Exercise: Copy exactly, please, each line of the data below until the line that contains "Wanted: the geometry" has been copied, beginning at the top.

Material shown:
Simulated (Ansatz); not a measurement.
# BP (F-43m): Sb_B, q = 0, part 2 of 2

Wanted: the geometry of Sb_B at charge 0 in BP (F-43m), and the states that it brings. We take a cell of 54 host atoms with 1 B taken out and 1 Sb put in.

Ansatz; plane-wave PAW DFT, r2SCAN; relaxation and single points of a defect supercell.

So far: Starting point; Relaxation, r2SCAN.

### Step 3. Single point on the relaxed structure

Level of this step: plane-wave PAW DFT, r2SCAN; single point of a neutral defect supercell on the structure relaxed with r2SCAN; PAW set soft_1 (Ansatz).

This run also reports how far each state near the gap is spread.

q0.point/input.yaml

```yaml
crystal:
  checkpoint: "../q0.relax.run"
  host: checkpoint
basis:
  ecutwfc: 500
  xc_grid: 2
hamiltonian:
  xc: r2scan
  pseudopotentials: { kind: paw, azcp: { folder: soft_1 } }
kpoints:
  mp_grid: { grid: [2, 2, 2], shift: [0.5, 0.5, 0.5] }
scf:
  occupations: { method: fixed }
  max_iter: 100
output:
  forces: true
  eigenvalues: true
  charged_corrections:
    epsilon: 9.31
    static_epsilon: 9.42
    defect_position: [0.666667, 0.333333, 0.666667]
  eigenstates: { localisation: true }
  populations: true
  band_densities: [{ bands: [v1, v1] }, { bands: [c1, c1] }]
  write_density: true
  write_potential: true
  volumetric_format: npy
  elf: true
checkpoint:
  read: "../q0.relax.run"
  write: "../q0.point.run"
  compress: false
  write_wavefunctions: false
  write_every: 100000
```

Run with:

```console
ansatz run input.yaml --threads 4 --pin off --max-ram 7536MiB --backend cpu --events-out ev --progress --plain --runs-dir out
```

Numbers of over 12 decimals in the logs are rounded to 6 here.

Task answer:
Simulated (Ansatz); not a measurement.
# BP (F-43m): Sb_B, q = 0, part 2 of 2

Wanted: the geometry of Sb_B at charge 0 in BP (F-43m), and the states that it brings. We take a cell of 54 host atoms with 1 B taken out and 1 Sb put in.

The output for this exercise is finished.